● Work request:
Keeping every word the same, return the listing from its first line until the line holding "the atomic fractions?" has been returned as well.

● The data:
------------------------------------------------------------------------
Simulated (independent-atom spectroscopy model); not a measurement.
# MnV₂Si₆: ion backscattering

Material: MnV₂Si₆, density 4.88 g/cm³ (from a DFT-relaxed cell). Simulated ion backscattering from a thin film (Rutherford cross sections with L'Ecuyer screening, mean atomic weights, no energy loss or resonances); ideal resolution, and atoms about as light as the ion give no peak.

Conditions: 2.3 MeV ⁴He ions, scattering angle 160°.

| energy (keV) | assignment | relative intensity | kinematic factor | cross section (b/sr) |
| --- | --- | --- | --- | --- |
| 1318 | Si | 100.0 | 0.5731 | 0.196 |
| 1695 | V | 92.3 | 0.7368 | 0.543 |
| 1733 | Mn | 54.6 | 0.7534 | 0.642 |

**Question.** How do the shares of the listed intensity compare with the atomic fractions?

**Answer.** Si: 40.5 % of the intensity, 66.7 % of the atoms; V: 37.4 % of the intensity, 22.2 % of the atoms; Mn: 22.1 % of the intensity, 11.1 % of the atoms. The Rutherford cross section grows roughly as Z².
------------------------------------------------------------------------

● Response box:
Simulated (independent-atom spectroscopy model); not a measurement.
# MnV₂Si₆: ion backscattering

Material: MnV₂Si₆, density 4.88 g/cm³ (from a DFT-relaxed cell). Simulated ion backscattering from a thin film (Rutherford cross sections with L'Ecuyer screening, mean atomic weights, no energy loss or resonances); ideal resolution, and atoms about as light as the ion give no peak.

Conditions: 2.3 MeV ⁴He ions, scattering angle 160°.

| energy (keV) | assignment | relative intensity | kinematic factor | cross section (b/sr) |
| --- | --- | --- | --- | --- |
| 1318 | Si | 100.0 | 0.5731 | 0.196 |
| 1695 | V | 92.3 | 0.7368 | 0.543 |
| 1733 | Mn | 54.6 | 0.7534 | 0.642 |

**Question.** How do the shares of the listed intensity compare with the atomic fractions?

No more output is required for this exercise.